**DATA EXTRACTS**
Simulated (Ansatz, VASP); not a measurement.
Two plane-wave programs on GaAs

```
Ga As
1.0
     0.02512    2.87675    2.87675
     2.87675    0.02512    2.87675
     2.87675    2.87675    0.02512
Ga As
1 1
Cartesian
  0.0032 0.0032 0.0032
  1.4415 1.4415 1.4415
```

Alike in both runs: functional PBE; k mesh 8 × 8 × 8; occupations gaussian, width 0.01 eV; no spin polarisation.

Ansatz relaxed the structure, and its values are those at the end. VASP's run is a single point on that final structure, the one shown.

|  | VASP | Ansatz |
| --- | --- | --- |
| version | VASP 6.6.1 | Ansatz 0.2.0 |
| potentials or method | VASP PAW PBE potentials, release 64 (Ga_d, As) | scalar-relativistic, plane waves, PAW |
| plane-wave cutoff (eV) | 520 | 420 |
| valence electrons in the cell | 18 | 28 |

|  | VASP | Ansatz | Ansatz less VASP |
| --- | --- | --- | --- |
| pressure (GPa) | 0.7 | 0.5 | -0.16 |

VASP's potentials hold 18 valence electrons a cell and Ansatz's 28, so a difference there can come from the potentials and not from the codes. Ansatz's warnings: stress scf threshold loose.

**WORK TASK**
Print the data above again, with nothing altered and nothing left out.

**REPLY**
Simulated (Ansatz, VASP); not a measurement.
Two plane-wave programs on GaAs

```
Ga As
1.0
     0.02512    2.87675    2.87675
     2.87675    0.02512    2.87675
     2.87675    2.87675    0.02512
Ga As
1 1
Cartesian
  0.0032 0.0032 0.0032
  1.4415 1.4415 1.4415
```

Alike in both runs: functional PBE; k mesh 8 × 8 × 8; occupations gaussian, width 0.01 eV; no spin polarisation.

Ansatz relaxed the structure, and its values are those at the end. VASP's run is a single point on that final structure, the one shown.

|  | VASP | Ansatz |
| --- | --- | --- |
| version | VASP 6.6.1 | Ansatz 0.2.0 |
| potentials or method | VASP PAW PBE potentials, release 64 (Ga_d, As) | scalar-relativistic, plane waves, PAW |
| plane-wave cutoff (eV) | 520 | 420 |
| valence electrons in the cell | 18 | 28 |

|  | VASP | Ansatz | Ansatz less VASP |
| --- | --- | --- | --- |
| pressure (GPa) | 0.7 | 0.5 | -0.16 |

VASP's potentials hold 18 valence electrons a cell and Ansatz's 28, so a difference there can come from the potentials and not from the codes. Ansatz's warnings: stress scf threshold loose.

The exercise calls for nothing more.